> _Activity_: Go through the records line by line from the top and repeat each one exactly, ending with the line that contains "The run is started by".

Raw data: Begin
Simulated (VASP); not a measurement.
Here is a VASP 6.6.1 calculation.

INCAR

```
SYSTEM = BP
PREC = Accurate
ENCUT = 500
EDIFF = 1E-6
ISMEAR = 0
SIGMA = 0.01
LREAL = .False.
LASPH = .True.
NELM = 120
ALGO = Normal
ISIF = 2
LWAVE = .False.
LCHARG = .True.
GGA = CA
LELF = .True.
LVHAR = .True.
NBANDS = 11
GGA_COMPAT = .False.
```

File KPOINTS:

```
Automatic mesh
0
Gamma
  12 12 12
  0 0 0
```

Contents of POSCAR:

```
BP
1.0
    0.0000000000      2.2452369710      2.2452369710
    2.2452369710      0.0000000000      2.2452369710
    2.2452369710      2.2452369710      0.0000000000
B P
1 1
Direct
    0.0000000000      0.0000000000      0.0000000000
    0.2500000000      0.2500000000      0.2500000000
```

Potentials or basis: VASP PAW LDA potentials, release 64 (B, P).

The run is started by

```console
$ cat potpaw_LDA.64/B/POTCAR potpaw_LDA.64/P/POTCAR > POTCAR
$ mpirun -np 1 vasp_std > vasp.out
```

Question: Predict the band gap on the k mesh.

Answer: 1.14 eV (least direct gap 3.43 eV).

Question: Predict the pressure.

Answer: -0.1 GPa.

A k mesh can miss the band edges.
Raw data: End

> _Answer section_:
Simulated (VASP); not a measurement.
Here is a VASP 6.6.1 calculation.

INCAR

```
SYSTEM = BP
PREC = Accurate
ENCUT = 500
EDIFF = 1E-6
ISMEAR = 0
SIGMA = 0.01
LREAL = .False.
LASPH = .True.
NELM = 120
ALGO = Normal
ISIF = 2
LWAVE = .False.
LCHARG = .True.
GGA = CA
LELF = .True.
LVHAR = .True.
NBANDS = 11
GGA_COMPAT = .False.
```

File KPOINTS:

```
Automatic mesh
0
Gamma
  12 12 12
  0 0 0
```

Contents of POSCAR:

```
BP
1.0
    0.0000000000      2.2452369710      2.2452369710
    2.2452369710      0.0000000000      2.2452369710
    2.2452369710      2.2452369710      0.0000000000
B P
1 1
Direct
    0.0000000000      0.0000000000      0.0000000000
    0.2500000000      0.2500000000      0.2500000000
```

Potentials or basis: VASP PAW LDA potentials, release 64 (B, P).

The run is started by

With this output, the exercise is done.